Work instruction: The line containing "at the right.*" marks the end, so write out exactly every line from the top of the entries below through that one.

The data:
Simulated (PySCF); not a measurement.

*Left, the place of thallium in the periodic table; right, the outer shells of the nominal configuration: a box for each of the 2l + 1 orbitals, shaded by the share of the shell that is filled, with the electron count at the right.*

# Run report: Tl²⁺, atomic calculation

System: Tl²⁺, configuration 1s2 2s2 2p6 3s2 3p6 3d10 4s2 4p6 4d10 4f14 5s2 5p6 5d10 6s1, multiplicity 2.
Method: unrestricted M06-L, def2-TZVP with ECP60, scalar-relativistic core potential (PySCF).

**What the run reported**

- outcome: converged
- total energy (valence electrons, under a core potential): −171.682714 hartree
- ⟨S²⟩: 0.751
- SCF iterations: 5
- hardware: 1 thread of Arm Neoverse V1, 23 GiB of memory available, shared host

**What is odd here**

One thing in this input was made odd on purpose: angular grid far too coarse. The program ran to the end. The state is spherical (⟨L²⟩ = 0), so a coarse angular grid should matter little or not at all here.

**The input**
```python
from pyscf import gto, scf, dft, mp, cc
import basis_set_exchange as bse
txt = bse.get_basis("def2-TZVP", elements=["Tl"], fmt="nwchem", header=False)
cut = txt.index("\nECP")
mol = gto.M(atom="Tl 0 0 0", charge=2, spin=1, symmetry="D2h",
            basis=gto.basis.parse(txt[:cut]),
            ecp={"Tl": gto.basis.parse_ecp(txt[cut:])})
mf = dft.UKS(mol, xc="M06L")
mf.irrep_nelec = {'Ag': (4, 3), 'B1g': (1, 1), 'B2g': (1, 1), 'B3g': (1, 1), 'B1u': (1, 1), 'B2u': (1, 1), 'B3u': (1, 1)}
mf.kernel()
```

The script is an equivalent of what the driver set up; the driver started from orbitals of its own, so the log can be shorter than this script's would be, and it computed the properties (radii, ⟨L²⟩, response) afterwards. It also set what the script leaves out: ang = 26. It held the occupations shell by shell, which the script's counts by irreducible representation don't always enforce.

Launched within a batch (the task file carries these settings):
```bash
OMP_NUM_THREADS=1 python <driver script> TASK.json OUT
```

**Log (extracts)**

Exercise answer:
Simulated (PySCF); not a measurement.

*Left, the place of thallium in the periodic table; right, the outer shells of the nominal configuration: a box for each of the 2l + 1 orbitals, shaded by the share of the shell that is filled, with the electron count at the right.*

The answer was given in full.